──────── Provided records ────────
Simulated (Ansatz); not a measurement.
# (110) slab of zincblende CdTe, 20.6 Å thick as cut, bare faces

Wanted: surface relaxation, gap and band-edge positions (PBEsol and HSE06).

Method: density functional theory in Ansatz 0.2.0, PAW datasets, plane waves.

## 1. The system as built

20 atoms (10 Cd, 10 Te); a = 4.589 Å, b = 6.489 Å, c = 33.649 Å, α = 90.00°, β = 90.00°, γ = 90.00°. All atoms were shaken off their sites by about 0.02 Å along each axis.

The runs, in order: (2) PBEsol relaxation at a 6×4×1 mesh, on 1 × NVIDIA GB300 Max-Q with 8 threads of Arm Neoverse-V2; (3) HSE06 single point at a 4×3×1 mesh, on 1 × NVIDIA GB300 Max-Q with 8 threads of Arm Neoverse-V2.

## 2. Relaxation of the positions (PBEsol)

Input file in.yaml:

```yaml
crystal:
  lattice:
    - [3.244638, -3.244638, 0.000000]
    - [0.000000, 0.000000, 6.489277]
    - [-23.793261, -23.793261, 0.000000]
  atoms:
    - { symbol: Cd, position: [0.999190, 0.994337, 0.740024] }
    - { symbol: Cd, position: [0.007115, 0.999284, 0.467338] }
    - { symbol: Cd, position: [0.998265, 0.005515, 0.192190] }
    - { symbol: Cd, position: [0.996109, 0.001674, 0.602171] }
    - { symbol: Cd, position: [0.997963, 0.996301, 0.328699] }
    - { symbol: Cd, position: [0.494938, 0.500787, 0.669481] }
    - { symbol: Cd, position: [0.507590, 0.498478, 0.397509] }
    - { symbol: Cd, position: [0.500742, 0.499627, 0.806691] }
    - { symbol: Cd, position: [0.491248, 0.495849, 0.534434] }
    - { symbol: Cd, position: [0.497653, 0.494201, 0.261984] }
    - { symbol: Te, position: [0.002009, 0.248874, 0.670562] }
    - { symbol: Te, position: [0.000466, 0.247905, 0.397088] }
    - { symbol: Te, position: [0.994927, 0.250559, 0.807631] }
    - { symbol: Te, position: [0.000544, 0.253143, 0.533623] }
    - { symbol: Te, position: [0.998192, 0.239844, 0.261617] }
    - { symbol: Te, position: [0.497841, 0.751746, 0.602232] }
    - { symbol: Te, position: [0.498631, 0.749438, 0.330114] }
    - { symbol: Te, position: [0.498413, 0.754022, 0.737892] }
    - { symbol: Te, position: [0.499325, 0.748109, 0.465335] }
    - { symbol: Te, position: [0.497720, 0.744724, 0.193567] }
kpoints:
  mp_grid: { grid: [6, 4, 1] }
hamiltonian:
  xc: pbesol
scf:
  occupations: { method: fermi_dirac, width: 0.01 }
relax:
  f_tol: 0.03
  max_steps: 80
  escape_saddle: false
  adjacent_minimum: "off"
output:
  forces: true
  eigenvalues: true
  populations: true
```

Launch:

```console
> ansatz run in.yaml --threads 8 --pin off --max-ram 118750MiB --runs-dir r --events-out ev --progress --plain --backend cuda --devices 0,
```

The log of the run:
────────

*Required action*: In the listing above, find the line containing "Wanted: surface relaxation, gap" and the line containing "20 atoms (10", then repeat those two lines and everything between them exactly.

*Task response*:
Wanted: surface relaxation, gap and band-edge positions (PBEsol and HSE06).

Method: density functional theory in Ansatz 0.2.0, PAW datasets, plane waves.

## 1. The system as built

20 atoms (10 Cd, 10 Te); a = 4.589 Å, b = 6.489 Å, c = 33.649 Å, α = 90.00°, β = 90.00°, γ = 90.00°. All atoms were shaken off their sites by about 0.02 Å along each axis.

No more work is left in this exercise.